★ ★ ★

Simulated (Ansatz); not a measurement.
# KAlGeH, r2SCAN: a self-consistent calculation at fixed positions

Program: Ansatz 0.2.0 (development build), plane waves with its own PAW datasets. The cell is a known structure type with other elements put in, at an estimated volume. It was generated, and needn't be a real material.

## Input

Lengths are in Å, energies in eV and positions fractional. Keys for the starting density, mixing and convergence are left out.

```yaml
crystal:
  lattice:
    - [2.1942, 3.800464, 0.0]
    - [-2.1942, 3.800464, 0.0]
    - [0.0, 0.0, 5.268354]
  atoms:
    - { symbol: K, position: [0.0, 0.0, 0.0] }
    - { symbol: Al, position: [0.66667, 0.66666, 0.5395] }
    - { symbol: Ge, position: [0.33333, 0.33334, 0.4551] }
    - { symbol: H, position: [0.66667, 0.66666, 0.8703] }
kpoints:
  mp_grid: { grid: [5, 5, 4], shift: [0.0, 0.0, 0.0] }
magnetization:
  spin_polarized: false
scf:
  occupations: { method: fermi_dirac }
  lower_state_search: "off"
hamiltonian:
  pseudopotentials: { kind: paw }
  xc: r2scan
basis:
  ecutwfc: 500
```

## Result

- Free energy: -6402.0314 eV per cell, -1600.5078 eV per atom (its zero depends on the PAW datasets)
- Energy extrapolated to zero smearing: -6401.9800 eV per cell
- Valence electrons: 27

★ ★ ★

● **Work request**
Would you return all of the material exactly as written?

● **Task answer**
Simulated (Ansatz); not a measurement.
# KAlGeH, r2SCAN: a self-consistent calculation at fixed positions

Program: Ansatz 0.2.0 (development build), plane waves with its own PAW datasets. The cell is a known structure type with other elements put in, at an estimated volume. It was generated, and needn't be a real material.

## Input

Lengths are in Å, energies in eV and positions fractional. Keys for the starting density, mixing and convergence are left out.

```yaml
crystal:
  lattice:
    - [2.1942, 3.800464, 0.0]
    - [-2.1942, 3.800464, 0.0]
    - [0.0, 0.0, 5.268354]
  atoms:
    - { symbol: K, position: [0.0, 0.0, 0.0] }
    - { symbol: Al, position: [0.66667, 0.66666, 0.5395] }
    - { symbol: Ge, position: [0.33333, 0.33334, 0.4551] }
    - { symbol: H, position: [0.66667, 0.66666, 0.8703] }
kpoints:
  mp_grid: { grid: [5, 5, 4], shift: [0.0, 0.0, 0.0] }
magnetization:
  spin_polarized: false
scf:
  occupations: { method: fermi_dirac }
  lower_state_search: "off"
hamiltonian:
  pseudopotentials: { kind: paw }
  xc: r2scan
basis:
  ecutwfc: 500
```

## Result

- Free energy: -6402.0314 eV per cell, -1600.5078 eV per atom (its zero depends on the PAW datasets)
- Energy extrapolated to zero smearing: -6401.9800 eV per cell
- Valence electrons: 27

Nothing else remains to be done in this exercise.